***

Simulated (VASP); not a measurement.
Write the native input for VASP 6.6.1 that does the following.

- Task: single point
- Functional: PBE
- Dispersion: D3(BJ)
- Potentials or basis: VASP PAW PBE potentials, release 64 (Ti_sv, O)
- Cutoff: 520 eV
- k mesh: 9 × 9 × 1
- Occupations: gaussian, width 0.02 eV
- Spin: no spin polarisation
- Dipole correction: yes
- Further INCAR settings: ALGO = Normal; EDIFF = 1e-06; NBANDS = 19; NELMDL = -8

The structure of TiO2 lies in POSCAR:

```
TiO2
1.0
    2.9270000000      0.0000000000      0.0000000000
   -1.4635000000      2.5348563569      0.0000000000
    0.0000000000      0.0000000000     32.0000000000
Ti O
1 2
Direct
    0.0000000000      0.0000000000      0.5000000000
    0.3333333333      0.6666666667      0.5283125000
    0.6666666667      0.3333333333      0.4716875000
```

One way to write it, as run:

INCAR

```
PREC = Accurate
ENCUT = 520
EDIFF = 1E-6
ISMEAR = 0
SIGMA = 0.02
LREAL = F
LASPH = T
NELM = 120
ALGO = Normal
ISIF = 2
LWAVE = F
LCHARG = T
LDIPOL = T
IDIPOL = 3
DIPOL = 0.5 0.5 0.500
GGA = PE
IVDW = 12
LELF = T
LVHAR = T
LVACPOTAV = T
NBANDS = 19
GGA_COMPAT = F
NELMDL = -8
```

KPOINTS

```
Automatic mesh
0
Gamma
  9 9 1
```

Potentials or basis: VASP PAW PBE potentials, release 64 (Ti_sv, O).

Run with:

***

**Work task**. All the lines above are to be copied exactly, with none left out.

**Answer space**.
Simulated (VASP); not a measurement.
Write the native input for VASP 6.6.1 that does the following.

- Task: single point
- Functional: PBE
- Dispersion: D3(BJ)
- Potentials or basis: VASP PAW PBE potentials, release 64 (Ti_sv, O)
- Cutoff: 520 eV
- k mesh: 9 × 9 × 1
- Occupations: gaussian, width 0.02 eV
- Spin: no spin polarisation
- Dipole correction: yes
- Further INCAR settings: ALGO = Normal; EDIFF = 1e-06; NBANDS = 19; NELMDL = -8

The structure of TiO2 lies in POSCAR:

```
TiO2
1.0
    2.9270000000      0.0000000000      0.0000000000
   -1.4635000000      2.5348563569      0.0000000000
    0.0000000000      0.0000000000     32.0000000000
Ti O
1 2
Direct
    0.0000000000      0.0000000000      0.5000000000
    0.3333333333      0.6666666667      0.5283125000
    0.6666666667      0.3333333333      0.4716875000
```

One way to write it, as run:

INCAR

```
PREC = Accurate
ENCUT = 520
EDIFF = 1E-6
ISMEAR = 0
SIGMA = 0.02
LREAL = F
LASPH = T
NELM = 120
ALGO = Normal
ISIF = 2
LWAVE = F
LCHARG = T
LDIPOL = T
IDIPOL = 3
DIPOL = 0.5 0.5 0.500
GGA = PE
IVDW = 12
LELF = T
LVHAR = T
LVACPOTAV = T
NBANDS = 19
GGA_COMPAT = F
NELMDL = -8
```

KPOINTS

```
Automatic mesh
0
Gamma
  9 9 1
```

Potentials or basis: VASP PAW PBE potentials, release 64 (Ti_sv, O).

Run with:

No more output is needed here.